━━━ Information provided ━━━

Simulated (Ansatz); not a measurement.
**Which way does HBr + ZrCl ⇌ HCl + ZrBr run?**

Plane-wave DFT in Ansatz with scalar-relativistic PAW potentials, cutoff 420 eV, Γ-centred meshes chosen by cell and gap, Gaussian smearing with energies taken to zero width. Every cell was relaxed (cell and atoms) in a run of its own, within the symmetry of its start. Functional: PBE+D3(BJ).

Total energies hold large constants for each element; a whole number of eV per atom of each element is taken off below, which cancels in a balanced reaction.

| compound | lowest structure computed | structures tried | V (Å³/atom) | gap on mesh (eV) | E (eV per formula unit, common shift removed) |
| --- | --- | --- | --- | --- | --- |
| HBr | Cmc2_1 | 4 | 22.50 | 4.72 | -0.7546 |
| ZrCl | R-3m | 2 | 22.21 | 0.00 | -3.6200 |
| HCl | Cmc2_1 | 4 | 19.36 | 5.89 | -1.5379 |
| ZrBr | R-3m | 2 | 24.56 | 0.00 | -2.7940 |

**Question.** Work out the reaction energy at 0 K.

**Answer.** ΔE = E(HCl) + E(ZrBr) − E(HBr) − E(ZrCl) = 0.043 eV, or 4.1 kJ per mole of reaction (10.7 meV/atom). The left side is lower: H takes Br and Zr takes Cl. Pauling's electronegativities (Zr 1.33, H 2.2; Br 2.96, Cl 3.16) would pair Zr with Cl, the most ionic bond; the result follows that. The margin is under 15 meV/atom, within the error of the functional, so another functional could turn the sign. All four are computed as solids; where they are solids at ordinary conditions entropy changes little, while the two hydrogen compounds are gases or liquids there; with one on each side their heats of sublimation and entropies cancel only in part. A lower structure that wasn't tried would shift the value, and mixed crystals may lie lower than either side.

━━━

The lines above, starting at the one with "shift removed) |" and ending at the one with "energy at 0 K.", are the only ones to return, exactly as written.

| Task output |
| compound | lowest structure computed | structures tried | V (Å³/atom) | gap on mesh (eV) | E (eV per formula unit, common shift removed) |
| --- | --- | --- | --- | --- | --- |
| HBr | Cmc2_1 | 4 | 22.50 | 4.72 | -0.7546 |
| ZrCl | R-3m | 2 | 22.21 | 0.00 | -3.6200 |
| HCl | Cmc2_1 | 4 | 19.36 | 5.89 | -1.5379 |
| ZrBr | R-3m | 2 | 24.56 | 0.00 | -2.7940 |

**Question.** Work out the reaction energy at 0 K.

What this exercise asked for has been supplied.